● Data excerpts:
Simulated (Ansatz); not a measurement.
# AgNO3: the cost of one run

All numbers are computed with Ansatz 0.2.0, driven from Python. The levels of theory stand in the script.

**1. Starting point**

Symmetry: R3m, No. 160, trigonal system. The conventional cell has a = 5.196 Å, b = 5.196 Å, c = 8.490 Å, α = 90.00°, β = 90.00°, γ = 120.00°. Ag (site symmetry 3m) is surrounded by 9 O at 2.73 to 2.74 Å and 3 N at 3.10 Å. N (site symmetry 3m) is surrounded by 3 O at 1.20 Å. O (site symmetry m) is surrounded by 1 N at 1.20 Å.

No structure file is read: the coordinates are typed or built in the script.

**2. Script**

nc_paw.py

● Exercise: From the first line to the last, please write out the entries exactly.

● Exercise result:
Simulated (Ansatz); not a measurement.
# AgNO3: the cost of one run

All numbers are computed with Ansatz 0.2.0, driven from Python. The levels of theory stand in the script.

**1. Starting point**

Symmetry: R3m, No. 160, trigonal system. The conventional cell has a = 5.196 Å, b = 5.196 Å, c = 8.490 Å, α = 90.00°, β = 90.00°, γ = 120.00°. Ag (site symmetry 3m) is surrounded by 9 O at 2.73 to 2.74 Å and 3 N at 3.10 Å. N (site symmetry 3m) is surrounded by 3 O at 1.20 Å. O (site symmetry m) is surrounded by 1 N at 1.20 Å.

No structure file is read: the coordinates are typed or built in the script.

**2. Script**

nc_paw.py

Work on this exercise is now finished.